——

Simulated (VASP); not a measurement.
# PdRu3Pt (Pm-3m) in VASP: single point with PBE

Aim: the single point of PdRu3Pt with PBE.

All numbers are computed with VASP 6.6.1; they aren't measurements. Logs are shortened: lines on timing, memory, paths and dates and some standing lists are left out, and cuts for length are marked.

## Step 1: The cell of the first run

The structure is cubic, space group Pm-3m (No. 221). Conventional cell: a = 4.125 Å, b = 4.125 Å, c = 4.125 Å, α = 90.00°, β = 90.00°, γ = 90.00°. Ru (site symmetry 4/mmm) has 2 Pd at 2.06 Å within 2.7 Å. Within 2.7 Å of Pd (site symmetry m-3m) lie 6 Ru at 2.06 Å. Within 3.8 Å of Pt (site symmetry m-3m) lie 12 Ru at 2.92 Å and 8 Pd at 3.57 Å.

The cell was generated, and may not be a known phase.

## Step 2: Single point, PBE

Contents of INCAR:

——

# REQUIRED ACTION:
Copy the listing word for word, leaving nothing out.

# EXPECTED ANSWER:
Simulated (VASP); not a measurement.
# PdRu3Pt (Pm-3m) in VASP: single point with PBE

Aim: the single point of PdRu3Pt with PBE.

All numbers are computed with VASP 6.6.1; they aren't measurements. Logs are shortened: lines on timing, memory, paths and dates and some standing lists are left out, and cuts for length are marked.

## Step 1: The cell of the first run

The structure is cubic, space group Pm-3m (No. 221). Conventional cell: a = 4.125 Å, b = 4.125 Å, c = 4.125 Å, α = 90.00°, β = 90.00°, γ = 90.00°. Ru (site symmetry 4/mmm) has 2 Pd at 2.06 Å within 2.7 Å. Within 2.7 Å of Pd (site symmetry m-3m) lie 6 Ru at 2.06 Å. Within 3.8 Å of Pt (site symmetry m-3m) lie 12 Ru at 2.92 Å and 8 Pd at 3.57 Å.

The cell was generated, and may not be a known phase.

## Step 2: Single point, PBE

Contents of INCAR:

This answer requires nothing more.